:: Work order ::
From the first line to the last, copy the listing below word for word.

:: Entries shown ::
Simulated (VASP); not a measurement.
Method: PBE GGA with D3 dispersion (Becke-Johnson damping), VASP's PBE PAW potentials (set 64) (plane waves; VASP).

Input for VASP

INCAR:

:: Your solution ::
Simulated (VASP); not a measurement.
Method: PBE GGA with D3 dispersion (Becke-Johnson damping), VASP's PBE PAW potentials (set 64) (plane waves; VASP).

Input for VASP

INCAR:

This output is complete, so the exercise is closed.